==============================

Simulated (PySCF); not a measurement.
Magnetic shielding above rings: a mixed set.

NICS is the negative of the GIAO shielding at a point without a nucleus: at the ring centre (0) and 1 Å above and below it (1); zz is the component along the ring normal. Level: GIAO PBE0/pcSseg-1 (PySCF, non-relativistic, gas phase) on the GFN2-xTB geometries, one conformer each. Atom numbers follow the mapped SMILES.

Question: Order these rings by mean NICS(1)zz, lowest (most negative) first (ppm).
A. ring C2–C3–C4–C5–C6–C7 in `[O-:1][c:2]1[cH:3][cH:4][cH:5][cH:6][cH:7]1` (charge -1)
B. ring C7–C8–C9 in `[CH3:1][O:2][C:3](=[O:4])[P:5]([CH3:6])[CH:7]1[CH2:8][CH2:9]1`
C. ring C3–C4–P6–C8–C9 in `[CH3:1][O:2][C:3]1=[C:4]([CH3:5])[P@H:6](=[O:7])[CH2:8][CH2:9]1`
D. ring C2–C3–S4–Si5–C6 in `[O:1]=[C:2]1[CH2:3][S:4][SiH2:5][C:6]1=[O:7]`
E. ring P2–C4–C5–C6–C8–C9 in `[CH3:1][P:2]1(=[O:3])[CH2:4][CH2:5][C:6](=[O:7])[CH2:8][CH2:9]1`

==============================

BRIEF:
Write out every record exactly as it appears above.

EXPECTED ANSWER:
Simulated (PySCF); not a measurement.
Magnetic shielding above rings: a mixed set.

NICS is the negative of the GIAO shielding at a point without a nucleus: at the ring centre (0) and 1 Å above and below it (1); zz is the component along the ring normal. Level: GIAO PBE0/pcSseg-1 (PySCF, non-relativistic, gas phase) on the GFN2-xTB geometries, one conformer each. Atom numbers follow the mapped SMILES.

Question: Order these rings by mean NICS(1)zz, lowest (most negative) first (ppm).
A. ring C2–C3–C4–C5–C6–C7 in `[O-:1][c:2]1[cH:3][cH:4][cH:5][cH:6][cH:7]1` (charge -1)
B. ring C7–C8–C9 in `[CH3:1][O:2][C:3](=[O:4])[P:5]([CH3:6])[CH:7]1[CH2:8][CH2:9]1`
C. ring C3–C4–P6–C8–C9 in `[CH3:1][O:2][C:3]1=[C:4]([CH3:5])[P@H:6](=[O:7])[CH2:8][CH2:9]1`
D. ring C2–C3–S4–Si5–C6 in `[O:1]=[C:2]1[CH2:3][S:4][SiH2:5][C:6]1=[O:7]`
E. ring P2–C4–C5–C6–C8–C9 in `[CH3:1][P:2]1(=[O:3])[CH2:4][CH2:5][C:6](=[O:7])[CH2:8][CH2:9]1`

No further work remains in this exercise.